Work request ->
In the listing below, find the line that contains "0.27 | -0.48 |" and the line that contains "5 | 0.000 |". Quote both and every line between them, exactly, and nothing more.

Data section ->
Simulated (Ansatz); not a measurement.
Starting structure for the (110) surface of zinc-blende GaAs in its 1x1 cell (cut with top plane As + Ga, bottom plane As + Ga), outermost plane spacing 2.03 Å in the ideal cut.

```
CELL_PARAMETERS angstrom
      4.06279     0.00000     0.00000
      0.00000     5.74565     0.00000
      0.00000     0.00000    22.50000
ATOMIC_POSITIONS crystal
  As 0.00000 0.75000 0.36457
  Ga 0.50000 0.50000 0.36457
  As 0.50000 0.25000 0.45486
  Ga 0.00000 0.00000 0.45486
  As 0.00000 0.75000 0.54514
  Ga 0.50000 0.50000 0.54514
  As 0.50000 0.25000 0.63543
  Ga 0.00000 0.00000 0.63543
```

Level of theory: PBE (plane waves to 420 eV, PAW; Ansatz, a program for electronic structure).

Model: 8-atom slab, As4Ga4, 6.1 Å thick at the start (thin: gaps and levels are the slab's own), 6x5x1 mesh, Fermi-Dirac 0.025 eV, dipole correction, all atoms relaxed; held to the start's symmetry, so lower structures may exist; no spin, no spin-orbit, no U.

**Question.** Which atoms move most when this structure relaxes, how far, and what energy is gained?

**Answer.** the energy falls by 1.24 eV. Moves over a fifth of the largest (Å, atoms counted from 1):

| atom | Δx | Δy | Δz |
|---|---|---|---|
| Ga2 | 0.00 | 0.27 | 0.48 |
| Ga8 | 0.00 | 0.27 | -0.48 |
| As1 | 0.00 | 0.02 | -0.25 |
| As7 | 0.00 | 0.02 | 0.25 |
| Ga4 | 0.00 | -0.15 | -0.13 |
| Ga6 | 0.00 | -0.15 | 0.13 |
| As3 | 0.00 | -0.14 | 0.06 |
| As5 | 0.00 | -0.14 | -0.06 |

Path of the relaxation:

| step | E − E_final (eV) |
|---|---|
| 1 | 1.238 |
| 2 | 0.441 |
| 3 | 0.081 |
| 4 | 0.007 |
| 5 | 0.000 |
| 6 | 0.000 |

Exercise response ->
| Ga8 | 0.00 | 0.27 | -0.48 |
| As1 | 0.00 | 0.02 | -0.25 |
| As7 | 0.00 | 0.02 | 0.25 |
| Ga4 | 0.00 | -0.15 | -0.13 |
| Ga6 | 0.00 | -0.15 | 0.13 |
| As3 | 0.00 | -0.14 | 0.06 |
| As5 | 0.00 | -0.14 | -0.06 |

Path of the relaxation:

| step | E − E_final (eV) |
|---|---|
| 1 | 1.238 |
| 2 | 0.441 |
| 3 | 0.081 |
| 4 | 0.007 |
| 5 | 0.000 |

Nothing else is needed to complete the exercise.